Information
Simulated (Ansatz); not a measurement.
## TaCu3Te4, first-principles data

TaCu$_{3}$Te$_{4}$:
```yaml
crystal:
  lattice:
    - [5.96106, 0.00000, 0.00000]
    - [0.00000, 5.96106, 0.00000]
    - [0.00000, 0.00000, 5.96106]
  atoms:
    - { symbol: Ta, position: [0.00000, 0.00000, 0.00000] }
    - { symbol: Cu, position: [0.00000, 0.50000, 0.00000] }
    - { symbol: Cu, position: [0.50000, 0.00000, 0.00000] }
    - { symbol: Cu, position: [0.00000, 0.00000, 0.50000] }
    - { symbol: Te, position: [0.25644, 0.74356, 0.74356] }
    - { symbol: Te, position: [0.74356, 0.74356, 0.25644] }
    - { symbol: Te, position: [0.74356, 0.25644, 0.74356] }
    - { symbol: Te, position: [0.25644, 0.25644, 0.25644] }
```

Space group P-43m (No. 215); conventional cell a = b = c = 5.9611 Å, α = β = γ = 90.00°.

Assignment
Copy out all of the data. Keep every word unchanged.

Exercise response
Simulated (Ansatz); not a measurement.
## TaCu3Te4, first-principles data

TaCu$_{3}$Te$_{4}$:
```yaml
crystal:
  lattice:
    - [5.96106, 0.00000, 0.00000]
    - [0.00000, 5.96106, 0.00000]
    - [0.00000, 0.00000, 5.96106]
  atoms:
    - { symbol: Ta, position: [0.00000, 0.00000, 0.00000] }
    - { symbol: Cu, position: [0.00000, 0.50000, 0.00000] }
    - { symbol: Cu, position: [0.50000, 0.00000, 0.00000] }
    - { symbol: Cu, position: [0.00000, 0.00000, 0.50000] }
    - { symbol: Te, position: [0.25644, 0.74356, 0.74356] }
    - { symbol: Te, position: [0.74356, 0.74356, 0.25644] }
    - { symbol: Te, position: [0.74356, 0.25644, 0.74356] }
    - { symbol: Te, position: [0.25644, 0.25644, 0.25644] }
```

Space group P-43m (No. 215); conventional cell a = b = c = 5.9611 Å, α = β = γ = 90.00°.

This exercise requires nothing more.